AVAILABLE DATA »
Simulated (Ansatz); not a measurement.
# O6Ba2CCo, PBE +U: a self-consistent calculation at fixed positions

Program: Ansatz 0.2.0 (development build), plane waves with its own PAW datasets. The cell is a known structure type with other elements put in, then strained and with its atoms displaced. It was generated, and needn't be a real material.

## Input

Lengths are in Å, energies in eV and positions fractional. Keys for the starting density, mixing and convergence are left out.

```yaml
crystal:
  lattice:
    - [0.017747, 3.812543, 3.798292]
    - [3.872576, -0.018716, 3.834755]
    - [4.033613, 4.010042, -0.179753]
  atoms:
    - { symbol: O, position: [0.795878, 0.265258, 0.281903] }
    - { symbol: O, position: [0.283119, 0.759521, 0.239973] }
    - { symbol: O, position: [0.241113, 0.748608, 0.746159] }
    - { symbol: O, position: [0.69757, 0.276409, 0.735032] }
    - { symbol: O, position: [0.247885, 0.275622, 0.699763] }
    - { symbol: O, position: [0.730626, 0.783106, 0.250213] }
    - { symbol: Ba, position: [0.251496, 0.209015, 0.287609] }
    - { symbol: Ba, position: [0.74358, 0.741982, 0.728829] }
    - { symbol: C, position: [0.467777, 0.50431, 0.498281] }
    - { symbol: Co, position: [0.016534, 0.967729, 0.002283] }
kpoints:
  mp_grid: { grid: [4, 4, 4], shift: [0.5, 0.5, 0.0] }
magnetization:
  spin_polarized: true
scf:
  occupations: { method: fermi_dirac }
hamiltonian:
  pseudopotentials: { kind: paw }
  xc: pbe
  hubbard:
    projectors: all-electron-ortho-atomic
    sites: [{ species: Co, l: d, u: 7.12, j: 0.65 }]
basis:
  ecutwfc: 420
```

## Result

BRIEF » A complete, exact copy of the entries is required.

ANSWER AREA »
Simulated (Ansatz); not a measurement.
# O6Ba2CCo, PBE +U: a self-consistent calculation at fixed positions

Program: Ansatz 0.2.0 (development build), plane waves with its own PAW datasets. The cell is a known structure type with other elements put in, then strained and with its atoms displaced. It was generated, and needn't be a real material.

## Input

Lengths are in Å, energies in eV and positions fractional. Keys for the starting density, mixing and convergence are left out.

```yaml
crystal:
  lattice:
    - [0.017747, 3.812543, 3.798292]
    - [3.872576, -0.018716, 3.834755]
    - [4.033613, 4.010042, -0.179753]
  atoms:
    - { symbol: O, position: [0.795878, 0.265258, 0.281903] }
    - { symbol: O, position: [0.283119, 0.759521, 0.239973] }
    - { symbol: O, position: [0.241113, 0.748608, 0.746159] }
    - { symbol: O, position: [0.69757, 0.276409, 0.735032] }
    - { symbol: O, position: [0.247885, 0.275622, 0.699763] }
    - { symbol: O, position: [0.730626, 0.783106, 0.250213] }
    - { symbol: Ba, position: [0.251496, 0.209015, 0.287609] }
    - { symbol: Ba, position: [0.74358, 0.741982, 0.728829] }
    - { symbol: C, position: [0.467777, 0.50431, 0.498281] }
    - { symbol: Co, position: [0.016534, 0.967729, 0.002283] }
kpoints:
  mp_grid: { grid: [4, 4, 4], shift: [0.5, 0.5, 0.0] }
magnetization:
  spin_polarized: true
scf:
  occupations: { method: fermi_dirac }
hamiltonian:
  pseudopotentials: { kind: paw }
  xc: pbe
  hubbard:
    projectors: all-electron-ortho-atomic
    sites: [{ species: Co, l: d, u: 7.12, j: 0.65 }]
basis:
  ecutwfc: 420
```

## Result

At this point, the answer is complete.